- [Material shown]:
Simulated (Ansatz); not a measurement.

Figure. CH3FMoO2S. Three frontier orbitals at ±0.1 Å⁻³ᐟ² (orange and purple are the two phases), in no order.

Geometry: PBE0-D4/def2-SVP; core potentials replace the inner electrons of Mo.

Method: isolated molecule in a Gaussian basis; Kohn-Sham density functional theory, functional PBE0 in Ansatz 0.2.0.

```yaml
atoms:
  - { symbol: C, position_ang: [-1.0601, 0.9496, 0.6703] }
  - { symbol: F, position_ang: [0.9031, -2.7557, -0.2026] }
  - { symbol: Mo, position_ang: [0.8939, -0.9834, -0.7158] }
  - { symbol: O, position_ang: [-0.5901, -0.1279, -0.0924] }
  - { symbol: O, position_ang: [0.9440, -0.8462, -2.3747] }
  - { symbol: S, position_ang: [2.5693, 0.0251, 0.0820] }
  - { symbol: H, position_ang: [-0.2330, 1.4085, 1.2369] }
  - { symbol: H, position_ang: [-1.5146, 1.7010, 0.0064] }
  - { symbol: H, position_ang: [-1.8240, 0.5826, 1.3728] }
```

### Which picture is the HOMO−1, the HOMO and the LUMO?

- [Activity]: From the very first line of the records down to the line with "Geometry: PBE0-D4/def2-SVP; core", please write out each line exactly, including both ends and no other lines.

- [Exercise result]:
Simulated (Ansatz); not a measurement.

Figure. CH3FMoO2S. Three frontier orbitals at ±0.1 Å⁻³ᐟ² (orange and purple are the two phases), in no order.

Geometry: PBE0-D4/def2-SVP; core potentials replace the inner electrons of Mo.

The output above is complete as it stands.